### ACTION ITEM
The reply should be an exact transcription of every record.

------ DATA ------
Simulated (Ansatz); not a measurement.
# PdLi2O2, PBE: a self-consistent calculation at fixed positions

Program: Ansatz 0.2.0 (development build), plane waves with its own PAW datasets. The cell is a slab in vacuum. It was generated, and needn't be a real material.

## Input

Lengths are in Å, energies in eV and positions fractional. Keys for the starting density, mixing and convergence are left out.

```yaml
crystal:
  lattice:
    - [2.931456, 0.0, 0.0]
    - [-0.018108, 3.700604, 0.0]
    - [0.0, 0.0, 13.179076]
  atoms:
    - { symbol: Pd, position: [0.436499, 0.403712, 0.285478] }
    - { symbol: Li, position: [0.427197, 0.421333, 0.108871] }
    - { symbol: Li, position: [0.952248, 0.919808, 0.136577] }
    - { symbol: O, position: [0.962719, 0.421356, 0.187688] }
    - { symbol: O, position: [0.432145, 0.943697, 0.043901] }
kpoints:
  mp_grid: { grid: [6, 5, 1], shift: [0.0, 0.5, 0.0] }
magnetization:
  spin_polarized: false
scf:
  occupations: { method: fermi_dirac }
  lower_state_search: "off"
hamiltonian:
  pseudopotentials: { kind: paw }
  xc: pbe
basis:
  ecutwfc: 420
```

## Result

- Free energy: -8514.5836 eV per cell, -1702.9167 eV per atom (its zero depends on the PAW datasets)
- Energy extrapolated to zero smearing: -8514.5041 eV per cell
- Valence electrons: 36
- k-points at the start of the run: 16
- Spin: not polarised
------

### WRITTEN SOLUTION
Simulated (Ansatz); not a measurement.
# PdLi2O2, PBE: a self-consistent calculation at fixed positions

Program: Ansatz 0.2.0 (development build), plane waves with its own PAW datasets. The cell is a slab in vacuum. It was generated, and needn't be a real material.

## Input

Lengths are in Å, energies in eV and positions fractional. Keys for the starting density, mixing and convergence are left out.

```yaml
crystal:
  lattice:
    - [2.931456, 0.0, 0.0]
    - [-0.018108, 3.700604, 0.0]
    - [0.0, 0.0, 13.179076]
  atoms:
    - { symbol: Pd, position: [0.436499, 0.403712, 0.285478] }
    - { symbol: Li, position: [0.427197, 0.421333, 0.108871] }
    - { symbol: Li, position: [0.952248, 0.919808, 0.136577] }
    - { symbol: O, position: [0.962719, 0.421356, 0.187688] }
    - { symbol: O, position: [0.432145, 0.943697, 0.043901] }
kpoints:
  mp_grid: { grid: [6, 5, 1], shift: [0.0, 0.5, 0.0] }
magnetization:
  spin_polarized: false
scf:
  occupations: { method: fermi_dirac }
  lower_state_search: "off"
hamiltonian:
  pseudopotentials: { kind: paw }
  xc: pbe
basis:
  ecutwfc: 420
```

## Result

- Free energy: -8514.5836 eV per cell, -1702.9167 eV per atom (its zero depends on the PAW datasets)
- Energy extrapolated to zero smearing: -8514.5041 eV per cell
- Valence electrons: 36
- k-points at the start of the run: 16
- Spin: not polarised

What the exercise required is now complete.